DATA FOR REVIEW:
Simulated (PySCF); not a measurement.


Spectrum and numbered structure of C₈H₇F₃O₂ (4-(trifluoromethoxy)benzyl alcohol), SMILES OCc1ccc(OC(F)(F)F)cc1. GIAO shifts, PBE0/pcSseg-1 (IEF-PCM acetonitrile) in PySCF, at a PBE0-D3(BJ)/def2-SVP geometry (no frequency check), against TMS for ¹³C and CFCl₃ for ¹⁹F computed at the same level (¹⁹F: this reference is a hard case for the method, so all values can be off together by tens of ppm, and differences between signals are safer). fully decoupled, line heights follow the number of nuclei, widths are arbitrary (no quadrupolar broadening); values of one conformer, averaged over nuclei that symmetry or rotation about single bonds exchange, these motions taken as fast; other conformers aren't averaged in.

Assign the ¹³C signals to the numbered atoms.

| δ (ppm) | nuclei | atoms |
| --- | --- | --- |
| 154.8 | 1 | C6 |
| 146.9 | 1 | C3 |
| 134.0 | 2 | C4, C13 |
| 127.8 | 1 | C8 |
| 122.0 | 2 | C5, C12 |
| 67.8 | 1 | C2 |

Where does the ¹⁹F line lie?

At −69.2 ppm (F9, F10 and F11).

BRIEF:
Only the lines from the beginning of the listing through the line containing "Where does the ¹⁹F line lie?" are wanted, each restated word for word.

EXERCISE OUTPUT:
Simulated (PySCF); not a measurement.


Spectrum and numbered structure of C₈H₇F₃O₂ (4-(trifluoromethoxy)benzyl alcohol), SMILES OCc1ccc(OC(F)(F)F)cc1. GIAO shifts, PBE0/pcSseg-1 (IEF-PCM acetonitrile) in PySCF, at a PBE0-D3(BJ)/def2-SVP geometry (no frequency check), against TMS for ¹³C and CFCl₃ for ¹⁹F computed at the same level (¹⁹F: this reference is a hard case for the method, so all values can be off together by tens of ppm, and differences between signals are safer). fully decoupled, line heights follow the number of nuclei, widths are arbitrary (no quadrupolar broadening); values of one conformer, averaged over nuclei that symmetry or rotation about single bonds exchange, these motions taken as fast; other conformers aren't averaged in.

Assign the ¹³C signals to the numbered atoms.

| δ (ppm) | nuclei | atoms |
| --- | --- | --- |
| 154.8 | 1 | C6 |
| 146.9 | 1 | C3 |
| 134.0 | 2 | C4, C13 |
| 127.8 | 1 | C8 |
| 122.0 | 2 | C5, C12 |
| 67.8 | 1 | C2 |

Where does the ¹⁹F line lie?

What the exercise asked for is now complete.